────

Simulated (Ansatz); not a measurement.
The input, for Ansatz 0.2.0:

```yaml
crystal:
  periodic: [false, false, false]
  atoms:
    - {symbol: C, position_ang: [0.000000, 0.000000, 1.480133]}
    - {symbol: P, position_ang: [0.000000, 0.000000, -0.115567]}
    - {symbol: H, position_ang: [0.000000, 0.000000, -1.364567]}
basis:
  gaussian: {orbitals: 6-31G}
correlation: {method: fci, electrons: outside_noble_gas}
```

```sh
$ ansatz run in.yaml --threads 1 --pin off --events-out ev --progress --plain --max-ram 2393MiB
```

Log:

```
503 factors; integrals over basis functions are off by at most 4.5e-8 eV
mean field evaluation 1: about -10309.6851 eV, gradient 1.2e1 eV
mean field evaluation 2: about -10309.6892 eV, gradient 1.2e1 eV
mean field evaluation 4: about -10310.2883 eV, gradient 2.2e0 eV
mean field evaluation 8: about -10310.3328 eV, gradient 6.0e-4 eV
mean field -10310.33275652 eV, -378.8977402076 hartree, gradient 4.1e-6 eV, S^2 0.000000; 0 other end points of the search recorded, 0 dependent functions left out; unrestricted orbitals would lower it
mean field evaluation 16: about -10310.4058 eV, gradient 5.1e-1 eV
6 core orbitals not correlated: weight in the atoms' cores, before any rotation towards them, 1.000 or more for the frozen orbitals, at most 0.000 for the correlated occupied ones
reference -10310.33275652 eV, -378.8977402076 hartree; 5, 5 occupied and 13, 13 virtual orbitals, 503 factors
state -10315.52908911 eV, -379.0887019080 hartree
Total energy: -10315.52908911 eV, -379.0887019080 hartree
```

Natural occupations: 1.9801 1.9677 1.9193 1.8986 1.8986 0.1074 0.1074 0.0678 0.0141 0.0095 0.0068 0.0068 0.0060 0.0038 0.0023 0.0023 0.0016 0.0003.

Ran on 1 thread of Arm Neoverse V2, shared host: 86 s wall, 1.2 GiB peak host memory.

────

Retype exactly the lines from the first line of the records above through the line containing "Natural occupations: 1.9801", both included, and nothing else.

* PROBLEM SOLUTION *
Simulated (Ansatz); not a measurement.
The input, for Ansatz 0.2.0:

```yaml
crystal:
  periodic: [false, false, false]
  atoms:
    - {symbol: C, position_ang: [0.000000, 0.000000, 1.480133]}
    - {symbol: P, position_ang: [0.000000, 0.000000, -0.115567]}
    - {symbol: H, position_ang: [0.000000, 0.000000, -1.364567]}
basis:
  gaussian: {orbitals: 6-31G}
correlation: {method: fci, electrons: outside_noble_gas}
```

```sh
$ ansatz run in.yaml --threads 1 --pin off --events-out ev --progress --plain --max-ram 2393MiB
```

Log:

```
503 factors; integrals over basis functions are off by at most 4.5e-8 eV
mean field evaluation 1: about -10309.6851 eV, gradient 1.2e1 eV
mean field evaluation 2: about -10309.6892 eV, gradient 1.2e1 eV
mean field evaluation 4: about -10310.2883 eV, gradient 2.2e0 eV
mean field evaluation 8: about -10310.3328 eV, gradient 6.0e-4 eV
mean field -10310.33275652 eV, -378.8977402076 hartree, gradient 4.1e-6 eV, S^2 0.000000; 0 other end points of the search recorded, 0 dependent functions left out; unrestricted orbitals would lower it
mean field evaluation 16: about -10310.4058 eV, gradient 5.1e-1 eV
6 core orbitals not correlated: weight in the atoms' cores, before any rotation towards them, 1.000 or more for the frozen orbitals, at most 0.000 for the correlated occupied ones
reference -10310.33275652 eV, -378.8977402076 hartree; 5, 5 occupied and 13, 13 virtual orbitals, 503 factors
state -10315.52908911 eV, -379.0887019080 hartree
Total energy: -10315.52908911 eV, -379.0887019080 hartree
```

Natural occupations: 1.9801 1.9677 1.9193 1.8986 1.8986 0.1074 0.1074 0.0678 0.0141 0.0095 0.0068 0.0068 0.0060 0.0038 0.0023 0.0023 0.0016 0.0003.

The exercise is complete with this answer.